§ Task item
Would you output the entries below only from the line containing "Still holding for" through the line containing "So far. Step", exactly as they stand and with both ends included?

★ ★ ★ ★ ★ ★ ★

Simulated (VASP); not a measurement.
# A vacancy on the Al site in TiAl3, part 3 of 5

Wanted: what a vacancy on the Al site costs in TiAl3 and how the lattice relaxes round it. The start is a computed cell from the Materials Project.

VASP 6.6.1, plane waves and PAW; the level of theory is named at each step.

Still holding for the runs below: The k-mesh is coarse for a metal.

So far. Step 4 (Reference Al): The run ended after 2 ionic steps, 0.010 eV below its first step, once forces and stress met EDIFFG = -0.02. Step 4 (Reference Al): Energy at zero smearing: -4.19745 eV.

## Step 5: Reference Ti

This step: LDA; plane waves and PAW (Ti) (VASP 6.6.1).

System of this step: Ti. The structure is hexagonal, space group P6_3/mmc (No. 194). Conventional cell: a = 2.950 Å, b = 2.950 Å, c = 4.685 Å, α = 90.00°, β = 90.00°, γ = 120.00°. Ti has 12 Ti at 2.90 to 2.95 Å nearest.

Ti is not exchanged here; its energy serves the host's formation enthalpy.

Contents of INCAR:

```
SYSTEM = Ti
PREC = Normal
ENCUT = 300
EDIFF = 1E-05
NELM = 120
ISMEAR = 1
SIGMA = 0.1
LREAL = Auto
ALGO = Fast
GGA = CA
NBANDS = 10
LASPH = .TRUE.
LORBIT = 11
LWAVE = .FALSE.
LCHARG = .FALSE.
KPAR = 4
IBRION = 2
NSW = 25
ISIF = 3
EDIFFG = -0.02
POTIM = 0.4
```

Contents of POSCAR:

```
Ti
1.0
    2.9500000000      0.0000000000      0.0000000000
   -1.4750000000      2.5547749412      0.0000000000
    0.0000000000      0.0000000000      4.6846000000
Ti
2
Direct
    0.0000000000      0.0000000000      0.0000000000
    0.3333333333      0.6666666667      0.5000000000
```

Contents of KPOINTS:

★ ★ ★ ★ ★ ★ ★

§ Task answer
Still holding for the runs below: The k-mesh is coarse for a metal.

So far. Step 4 (Reference Al): The run ended after 2 ionic steps, 0.010 eV below its first step, once forces and stress met EDIFFG = -0.02. Step 4 (Reference Al): Energy at zero smearing: -4.19745 eV.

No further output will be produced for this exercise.